■ SUPPLIED DATA:
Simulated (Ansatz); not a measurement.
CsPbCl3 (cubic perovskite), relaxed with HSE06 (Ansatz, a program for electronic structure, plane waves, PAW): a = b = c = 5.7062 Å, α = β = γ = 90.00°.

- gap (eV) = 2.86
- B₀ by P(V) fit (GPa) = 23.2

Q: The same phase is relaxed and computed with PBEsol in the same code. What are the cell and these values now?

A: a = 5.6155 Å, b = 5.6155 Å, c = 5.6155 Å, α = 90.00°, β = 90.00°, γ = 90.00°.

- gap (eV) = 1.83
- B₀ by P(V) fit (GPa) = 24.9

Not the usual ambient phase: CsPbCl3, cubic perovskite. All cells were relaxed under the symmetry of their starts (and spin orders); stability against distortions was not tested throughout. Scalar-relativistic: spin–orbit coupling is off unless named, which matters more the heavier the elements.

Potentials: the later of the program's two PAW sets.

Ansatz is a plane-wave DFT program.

■ WORK ORDER: From the records above, extract exactly and only the lines that begin at the line with "CsPbCl3 (cubic perovskite), relaxed" and stop after the line with "- B₀ by P(V) fit (GPa) = 24.9".

■ RESPONSE AREA:
CsPbCl3 (cubic perovskite), relaxed with HSE06 (Ansatz, a program for electronic structure, plane waves, PAW): a = b = c = 5.7062 Å, α = β = γ = 90.00°.

- gap (eV) = 2.86
- B₀ by P(V) fit (GPa) = 23.2

Q: The same phase is relaxed and computed with PBEsol in the same code. What are the cell and these values now?

A: a = 5.6155 Å, b = 5.6155 Å, c = 5.6155 Å, α = 90.00°, β = 90.00°, γ = 90.00°.

- gap (eV) = 1.83
- B₀ by P(V) fit (GPa) = 24.9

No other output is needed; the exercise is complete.